SUPPLIED MATERIAL:
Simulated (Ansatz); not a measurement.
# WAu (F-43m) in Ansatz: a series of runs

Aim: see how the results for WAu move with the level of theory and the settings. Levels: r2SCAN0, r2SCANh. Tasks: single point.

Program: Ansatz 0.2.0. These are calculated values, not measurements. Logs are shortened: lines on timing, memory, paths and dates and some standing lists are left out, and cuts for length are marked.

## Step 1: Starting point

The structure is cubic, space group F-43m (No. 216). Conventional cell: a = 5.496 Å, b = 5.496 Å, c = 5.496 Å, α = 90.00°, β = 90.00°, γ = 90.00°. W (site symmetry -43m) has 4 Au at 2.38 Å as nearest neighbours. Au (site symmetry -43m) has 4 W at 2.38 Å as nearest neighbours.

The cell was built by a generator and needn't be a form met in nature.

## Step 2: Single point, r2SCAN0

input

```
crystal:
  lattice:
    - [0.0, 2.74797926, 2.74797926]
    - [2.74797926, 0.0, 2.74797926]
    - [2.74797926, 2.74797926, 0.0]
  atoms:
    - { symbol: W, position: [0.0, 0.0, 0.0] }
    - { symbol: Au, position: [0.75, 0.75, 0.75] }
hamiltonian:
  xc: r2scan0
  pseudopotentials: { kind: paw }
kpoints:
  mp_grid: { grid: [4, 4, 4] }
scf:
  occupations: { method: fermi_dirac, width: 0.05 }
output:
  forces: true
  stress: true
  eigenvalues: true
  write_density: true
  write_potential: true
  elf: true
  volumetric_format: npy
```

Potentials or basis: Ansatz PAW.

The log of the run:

ACTIVITY:
Repeat the lines from the first one in the records through the line containing "Aim: see how", exactly as written, and nothing else.

ANSWER BOX:
Simulated (Ansatz); not a measurement.
# WAu (F-43m) in Ansatz: a series of runs

Aim: see how the results for WAu move with the level of theory and the settings. Levels: r2SCAN0, r2SCANh. Tasks: single point.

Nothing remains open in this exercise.